▶ ASSIGNMENT
From the first line of the material through the line containing "# Al4As4, LDA: a", restate everything word for word and nothing more.

───
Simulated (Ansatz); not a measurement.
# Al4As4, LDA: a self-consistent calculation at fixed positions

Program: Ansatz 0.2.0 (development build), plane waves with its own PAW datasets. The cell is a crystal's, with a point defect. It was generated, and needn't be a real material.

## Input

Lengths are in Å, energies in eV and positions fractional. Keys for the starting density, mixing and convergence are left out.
───

▶ TASK RESULT
Simulated (Ansatz); not a measurement.
# Al4As4, LDA: a self-consistent calculation at fixed positions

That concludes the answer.